Supplied entries:
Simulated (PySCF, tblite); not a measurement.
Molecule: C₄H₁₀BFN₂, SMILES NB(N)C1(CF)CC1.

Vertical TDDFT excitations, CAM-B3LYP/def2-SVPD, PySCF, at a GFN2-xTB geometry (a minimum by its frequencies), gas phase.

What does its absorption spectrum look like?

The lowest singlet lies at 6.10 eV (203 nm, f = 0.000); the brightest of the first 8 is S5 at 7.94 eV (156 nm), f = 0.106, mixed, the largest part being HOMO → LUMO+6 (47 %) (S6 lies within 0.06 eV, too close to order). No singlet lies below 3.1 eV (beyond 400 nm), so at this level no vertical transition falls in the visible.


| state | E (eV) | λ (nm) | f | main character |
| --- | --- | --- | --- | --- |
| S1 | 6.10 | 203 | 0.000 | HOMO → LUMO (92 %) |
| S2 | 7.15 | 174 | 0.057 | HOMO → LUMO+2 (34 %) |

Required action: The response has to contain every record shown above, unaltered and complete.

Result:
Simulated (PySCF, tblite); not a measurement.
Molecule: C₄H₁₀BFN₂, SMILES NB(N)C1(CF)CC1.

Vertical TDDFT excitations, CAM-B3LYP/def2-SVPD, PySCF, at a GFN2-xTB geometry (a minimum by its frequencies), gas phase.

What does its absorption spectrum look like?

The lowest singlet lies at 6.10 eV (203 nm, f = 0.000); the brightest of the first 8 is S5 at 7.94 eV (156 nm), f = 0.106, mixed, the largest part being HOMO → LUMO+6 (47 %) (S6 lies within 0.06 eV, too close to order). No singlet lies below 3.1 eV (beyond 400 nm), so at this level no vertical transition falls in the visible.


| state | E (eV) | λ (nm) | f | main character |
| --- | --- | --- | --- | --- |
| S1 | 6.10 | 203 | 0.000 | HOMO → LUMO (92 %) |
| S2 | 7.15 | 174 | 0.057 | HOMO → LUMO+2 (34 %) |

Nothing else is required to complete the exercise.